§ Work item: The data below is to be set down again exactly as written.

(Beginning of Data records)
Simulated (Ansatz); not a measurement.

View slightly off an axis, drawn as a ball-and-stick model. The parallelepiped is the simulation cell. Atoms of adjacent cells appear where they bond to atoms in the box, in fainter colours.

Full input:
(End of Data records)

§ Expected answer:
Simulated (Ansatz); not a measurement.

View slightly off an axis, drawn as a ball-and-stick model. The parallelepiped is the simulation cell. Atoms of adjacent cells appear where they bond to atoms in the box, in fainter colours.

Full input:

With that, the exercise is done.